Segment Start: Raw data

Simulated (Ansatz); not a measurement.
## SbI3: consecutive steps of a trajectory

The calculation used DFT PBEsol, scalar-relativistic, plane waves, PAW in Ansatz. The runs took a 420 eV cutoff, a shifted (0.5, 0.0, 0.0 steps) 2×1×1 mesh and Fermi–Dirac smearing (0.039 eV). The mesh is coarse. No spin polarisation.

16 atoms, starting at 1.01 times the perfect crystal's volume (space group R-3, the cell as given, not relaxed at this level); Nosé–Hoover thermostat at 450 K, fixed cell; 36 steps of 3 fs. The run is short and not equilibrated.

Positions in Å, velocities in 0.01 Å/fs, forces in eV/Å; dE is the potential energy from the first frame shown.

Segment End: Raw data

Every line above should be reproduced precisely.

Simulated (Ansatz); not a measurement.
## SbI3: consecutive steps of a trajectory

The calculation used DFT PBEsol, scalar-relativistic, plane waves, PAW in Ansatz. The runs took a 420 eV cutoff, a shifted (0.5, 0.0, 0.0 steps) 2×1×1 mesh and Fermi–Dirac smearing (0.039 eV). The mesh is coarse. No spin polarisation.

16 atoms, starting at 1.01 times the perfect crystal's volume (space group R-3, the cell as given, not relaxed at this level); Nosé–Hoover thermostat at 450 K, fixed cell; 36 steps of 3 fs. The run is short and not equilibrated.

Positions in Å, velocities in 0.01 Å/fs, forces in eV/Å; dE is the potential energy from the first frame shown.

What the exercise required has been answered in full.